Top of Recorded information

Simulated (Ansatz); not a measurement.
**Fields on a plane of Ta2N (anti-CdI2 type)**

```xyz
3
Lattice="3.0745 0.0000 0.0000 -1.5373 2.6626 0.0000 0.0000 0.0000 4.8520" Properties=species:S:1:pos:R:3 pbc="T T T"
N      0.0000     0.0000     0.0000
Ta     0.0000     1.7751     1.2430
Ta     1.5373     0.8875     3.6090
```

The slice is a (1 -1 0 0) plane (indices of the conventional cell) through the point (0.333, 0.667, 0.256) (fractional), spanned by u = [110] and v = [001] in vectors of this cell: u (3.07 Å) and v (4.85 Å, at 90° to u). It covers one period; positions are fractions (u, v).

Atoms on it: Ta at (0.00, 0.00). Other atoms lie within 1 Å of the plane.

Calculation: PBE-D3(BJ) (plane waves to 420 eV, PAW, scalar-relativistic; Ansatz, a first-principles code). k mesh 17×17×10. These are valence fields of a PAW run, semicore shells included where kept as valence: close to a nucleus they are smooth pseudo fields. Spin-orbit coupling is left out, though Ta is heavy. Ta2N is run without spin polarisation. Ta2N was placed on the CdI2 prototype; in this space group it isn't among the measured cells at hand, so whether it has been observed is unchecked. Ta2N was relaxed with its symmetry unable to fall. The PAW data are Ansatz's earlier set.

Bottom of Recorded information

Required action
Every entry must be quoted exactly as it appears above.

Problem solution
Simulated (Ansatz); not a measurement.
**Fields on a plane of Ta2N (anti-CdI2 type)**

```xyz
3
Lattice="3.0745 0.0000 0.0000 -1.5373 2.6626 0.0000 0.0000 0.0000 4.8520" Properties=species:S:1:pos:R:3 pbc="T T T"
N      0.0000     0.0000     0.0000
Ta     0.0000     1.7751     1.2430
Ta     1.5373     0.8875     3.6090
```

The slice is a (1 -1 0 0) plane (indices of the conventional cell) through the point (0.333, 0.667, 0.256) (fractional), spanned by u = [110] and v = [001] in vectors of this cell: u (3.07 Å) and v (4.85 Å, at 90° to u). It covers one period; positions are fractions (u, v).

Atoms on it: Ta at (0.00, 0.00). Other atoms lie within 1 Å of the plane.

Calculation: PBE-D3(BJ) (plane waves to 420 eV, PAW, scalar-relativistic; Ansatz, a first-principles code). k mesh 17×17×10. These are valence fields of a PAW run, semicore shells included where kept as valence: close to a nucleus they are smooth pseudo fields. Spin-orbit coupling is left out, though Ta is heavy. Ta2N is run without spin polarisation. Ta2N was placed on the CdI2 prototype; in this space group it isn't among the measured cells at hand, so whether it has been observed is unchecked. Ta2N was relaxed with its symmetry unable to fall. The PAW data are Ansatz's earlier set.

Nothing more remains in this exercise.